┌─ EXCERPTED RECORDS

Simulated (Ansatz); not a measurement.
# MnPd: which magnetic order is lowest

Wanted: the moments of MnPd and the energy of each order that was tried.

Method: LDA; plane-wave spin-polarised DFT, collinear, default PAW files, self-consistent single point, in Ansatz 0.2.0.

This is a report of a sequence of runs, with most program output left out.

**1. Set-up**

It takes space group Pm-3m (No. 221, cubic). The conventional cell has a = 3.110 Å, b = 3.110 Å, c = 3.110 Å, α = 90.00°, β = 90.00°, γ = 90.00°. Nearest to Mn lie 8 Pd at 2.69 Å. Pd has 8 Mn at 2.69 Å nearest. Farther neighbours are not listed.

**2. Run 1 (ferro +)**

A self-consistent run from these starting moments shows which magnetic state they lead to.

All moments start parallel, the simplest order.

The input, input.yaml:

└─

**WORK TASK**
From the first line to the last, return the listing exactly.

**SOLUTION**
Simulated (Ansatz); not a measurement.
# MnPd: which magnetic order is lowest

Wanted: the moments of MnPd and the energy of each order that was tried.

Method: LDA; plane-wave spin-polarised DFT, collinear, default PAW files, self-consistent single point, in Ansatz 0.2.0.

This is a report of a sequence of runs, with most program output left out.

**1. Set-up**

It takes space group Pm-3m (No. 221, cubic). The conventional cell has a = 3.110 Å, b = 3.110 Å, c = 3.110 Å, α = 90.00°, β = 90.00°, γ = 90.00°. Nearest to Mn lie 8 Pd at 2.69 Å. Pd has 8 Mn at 2.69 Å nearest. Farther neighbours are not listed.

**2. Run 1 (ferro +)**

A self-consistent run from these starting moments shows which magnetic state they lead to.

All moments start parallel, the simplest order.

The input, input.yaml:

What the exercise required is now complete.